* [Available data]
════════════════════

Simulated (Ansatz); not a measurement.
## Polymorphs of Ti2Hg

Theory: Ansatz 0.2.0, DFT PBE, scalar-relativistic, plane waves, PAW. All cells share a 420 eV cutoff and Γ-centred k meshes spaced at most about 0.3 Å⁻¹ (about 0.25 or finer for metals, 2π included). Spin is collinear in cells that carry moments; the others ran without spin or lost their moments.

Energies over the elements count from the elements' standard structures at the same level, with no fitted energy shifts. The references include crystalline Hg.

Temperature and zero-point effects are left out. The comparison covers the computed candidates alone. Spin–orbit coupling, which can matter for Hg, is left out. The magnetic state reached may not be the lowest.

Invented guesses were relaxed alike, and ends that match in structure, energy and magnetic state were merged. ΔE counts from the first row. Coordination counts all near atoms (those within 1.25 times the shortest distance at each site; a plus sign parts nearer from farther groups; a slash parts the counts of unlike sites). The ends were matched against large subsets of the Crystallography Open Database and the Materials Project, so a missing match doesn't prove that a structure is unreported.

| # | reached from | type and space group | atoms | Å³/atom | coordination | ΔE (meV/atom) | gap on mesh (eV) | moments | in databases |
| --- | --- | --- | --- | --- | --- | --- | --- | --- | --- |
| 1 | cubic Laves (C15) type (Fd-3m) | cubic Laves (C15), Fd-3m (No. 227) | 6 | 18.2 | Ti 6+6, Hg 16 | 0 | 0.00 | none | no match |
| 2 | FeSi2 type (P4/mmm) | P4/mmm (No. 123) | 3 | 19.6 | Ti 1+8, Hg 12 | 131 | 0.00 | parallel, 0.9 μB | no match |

════════════════════

* [Work order]
Reproduce all of the records precisely. No word may differ.

* [Task response]
Simulated (Ansatz); not a measurement.
## Polymorphs of Ti2Hg

Theory: Ansatz 0.2.0, DFT PBE, scalar-relativistic, plane waves, PAW. All cells share a 420 eV cutoff and Γ-centred k meshes spaced at most about 0.3 Å⁻¹ (about 0.25 or finer for metals, 2π included). Spin is collinear in cells that carry moments; the others ran without spin or lost their moments.

Energies over the elements count from the elements' standard structures at the same level, with no fitted energy shifts. The references include crystalline Hg.

Temperature and zero-point effects are left out. The comparison covers the computed candidates alone. Spin–orbit coupling, which can matter for Hg, is left out. The magnetic state reached may not be the lowest.

Invented guesses were relaxed alike, and ends that match in structure, energy and magnetic state were merged. ΔE counts from the first row. Coordination counts all near atoms (those within 1.25 times the shortest distance at each site; a plus sign parts nearer from farther groups; a slash parts the counts of unlike sites). The ends were matched against large subsets of the Crystallography Open Database and the Materials Project, so a missing match doesn't prove that a structure is unreported.

| # | reached from | type and space group | atoms | Å³/atom | coordination | ΔE (meV/atom) | gap on mesh (eV) | moments | in databases |
| --- | --- | --- | --- | --- | --- | --- | --- | --- | --- |
| 1 | cubic Laves (C15) type (Fd-3m) | cubic Laves (C15), Fd-3m (No. 227) | 6 | 18.2 | Ti 6+6, Hg 16 | 0 | 0.00 | none | no match |
| 2 | FeSi2 type (P4/mmm) | P4/mmm (No. 123) | 3 | 19.6 | Ti 1+8, Hg 12 | 131 | 0.00 | parallel, 0.9 μB | no match |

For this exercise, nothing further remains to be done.